BEGIN

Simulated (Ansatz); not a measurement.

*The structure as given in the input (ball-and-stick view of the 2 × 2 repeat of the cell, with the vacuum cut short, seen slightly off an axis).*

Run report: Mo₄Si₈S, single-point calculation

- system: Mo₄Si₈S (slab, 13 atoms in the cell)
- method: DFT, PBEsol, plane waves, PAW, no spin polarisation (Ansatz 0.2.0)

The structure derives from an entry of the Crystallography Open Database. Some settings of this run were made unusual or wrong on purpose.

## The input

END

Find where the line with "- system: Mo₄Si₈S" sits in the material above, then copy exactly from it through the line with "The structure derives". Add no other line.

- system: Mo₄Si₈S (slab, 13 atoms in the cell)
- method: DFT, PBEsol, plane waves, PAW, no spin polarisation (Ansatz 0.2.0)

The structure derives from an entry of the Crystallography Open Database. Some settings of this run were made unusual or wrong on purpose.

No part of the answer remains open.